- [AVAILABLE DATA]:
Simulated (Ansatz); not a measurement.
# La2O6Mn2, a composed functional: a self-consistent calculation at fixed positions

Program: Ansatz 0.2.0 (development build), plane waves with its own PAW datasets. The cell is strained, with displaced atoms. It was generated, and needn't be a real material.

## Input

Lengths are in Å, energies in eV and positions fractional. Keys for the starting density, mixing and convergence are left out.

- [EXERCISE]: Reproduce each entry above character for character.

- [EXERCISE RESULT]:
Simulated (Ansatz); not a measurement.
# La2O6Mn2, a composed functional: a self-consistent calculation at fixed positions

Program: Ansatz 0.2.0 (development build), plane waves with its own PAW datasets. The cell is strained, with displaced atoms. It was generated, and needn't be a real material.

## Input

Lengths are in Å, energies in eV and positions fractional. Keys for the starting density, mixing and convergence are left out.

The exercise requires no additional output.